▸ Record excerpts
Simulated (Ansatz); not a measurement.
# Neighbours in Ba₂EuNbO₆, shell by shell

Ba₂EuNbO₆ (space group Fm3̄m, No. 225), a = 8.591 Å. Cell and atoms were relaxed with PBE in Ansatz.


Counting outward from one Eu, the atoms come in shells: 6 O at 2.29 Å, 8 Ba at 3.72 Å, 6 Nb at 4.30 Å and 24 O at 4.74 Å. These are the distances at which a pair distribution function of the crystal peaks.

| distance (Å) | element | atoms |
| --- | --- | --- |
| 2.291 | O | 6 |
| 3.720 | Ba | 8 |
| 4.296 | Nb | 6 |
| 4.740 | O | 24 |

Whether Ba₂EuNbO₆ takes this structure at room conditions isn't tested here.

▸ Requirement
Restate word for word the lines in the material above from the one with "3.720 | Ba | 8 |" to the one with "4.740 | O | 24 |"; both of those lines count, and nothing else does.

▸ Task solution
| 3.720 | Ba | 8 |
| 4.296 | Nb | 6 |
| 4.740 | O | 24 |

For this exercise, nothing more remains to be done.